#### Dataset extract
####################
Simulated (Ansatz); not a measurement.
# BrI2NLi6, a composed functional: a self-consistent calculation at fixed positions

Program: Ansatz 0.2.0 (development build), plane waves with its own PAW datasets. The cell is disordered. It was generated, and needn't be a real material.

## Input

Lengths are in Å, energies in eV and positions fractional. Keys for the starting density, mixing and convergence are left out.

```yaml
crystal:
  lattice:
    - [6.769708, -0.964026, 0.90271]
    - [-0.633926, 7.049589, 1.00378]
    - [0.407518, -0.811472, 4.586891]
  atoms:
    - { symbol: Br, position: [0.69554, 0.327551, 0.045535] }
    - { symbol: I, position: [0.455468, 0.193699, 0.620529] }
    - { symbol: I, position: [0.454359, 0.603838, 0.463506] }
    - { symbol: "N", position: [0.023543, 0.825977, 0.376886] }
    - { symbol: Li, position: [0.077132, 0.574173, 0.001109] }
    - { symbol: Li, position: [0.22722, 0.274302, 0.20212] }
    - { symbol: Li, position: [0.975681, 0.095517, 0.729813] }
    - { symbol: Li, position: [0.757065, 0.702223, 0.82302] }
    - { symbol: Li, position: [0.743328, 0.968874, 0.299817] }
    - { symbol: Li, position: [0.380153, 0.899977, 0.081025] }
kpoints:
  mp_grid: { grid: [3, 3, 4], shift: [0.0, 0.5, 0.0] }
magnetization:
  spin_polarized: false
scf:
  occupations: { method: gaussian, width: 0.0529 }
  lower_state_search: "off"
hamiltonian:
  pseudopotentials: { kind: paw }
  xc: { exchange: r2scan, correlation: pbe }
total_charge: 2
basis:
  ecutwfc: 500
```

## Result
####################

#### Activity
Please repeat the data in full so that nothing differs from the original.

#### Exercise response
Simulated (Ansatz); not a measurement.
# BrI2NLi6, a composed functional: a self-consistent calculation at fixed positions

Program: Ansatz 0.2.0 (development build), plane waves with its own PAW datasets. The cell is disordered. It was generated, and needn't be a real material.

## Input

Lengths are in Å, energies in eV and positions fractional. Keys for the starting density, mixing and convergence are left out.

```yaml
crystal:
  lattice:
    - [6.769708, -0.964026, 0.90271]
    - [-0.633926, 7.049589, 1.00378]
    - [0.407518, -0.811472, 4.586891]
  atoms:
    - { symbol: Br, position: [0.69554, 0.327551, 0.045535] }
    - { symbol: I, position: [0.455468, 0.193699, 0.620529] }
    - { symbol: I, position: [0.454359, 0.603838, 0.463506] }
    - { symbol: "N", position: [0.023543, 0.825977, 0.376886] }
    - { symbol: Li, position: [0.077132, 0.574173, 0.001109] }
    - { symbol: Li, position: [0.22722, 0.274302, 0.20212] }
    - { symbol: Li, position: [0.975681, 0.095517, 0.729813] }
    - { symbol: Li, position: [0.757065, 0.702223, 0.82302] }
    - { symbol: Li, position: [0.743328, 0.968874, 0.299817] }
    - { symbol: Li, position: [0.380153, 0.899977, 0.081025] }
kpoints:
  mp_grid: { grid: [3, 3, 4], shift: [0.0, 0.5, 0.0] }
magnetization:
  spin_polarized: false
scf:
  occupations: { method: gaussian, width: 0.0529 }
  lower_state_search: "off"
hamiltonian:
  pseudopotentials: { kind: paw }
  xc: { exchange: r2scan, correlation: pbe }
total_charge: 2
basis:
  ecutwfc: 500
```

## Result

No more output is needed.